REQUIRED ACTION.
Set down all of the records exactly.

►

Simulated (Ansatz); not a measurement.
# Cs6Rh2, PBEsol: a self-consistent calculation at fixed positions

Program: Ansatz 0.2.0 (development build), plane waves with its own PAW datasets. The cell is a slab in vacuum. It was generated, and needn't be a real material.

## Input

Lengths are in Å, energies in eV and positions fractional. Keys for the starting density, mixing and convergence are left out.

◄

ANSWER BOX.
Simulated (Ansatz); not a measurement.
# Cs6Rh2, PBEsol: a self-consistent calculation at fixed positions

Program: Ansatz 0.2.0 (development build), plane waves with its own PAW datasets. The cell is a slab in vacuum. It was generated, and needn't be a real material.

## Input

Lengths are in Å, energies in eV and positions fractional. Keys for the starting density, mixing and convergence are left out.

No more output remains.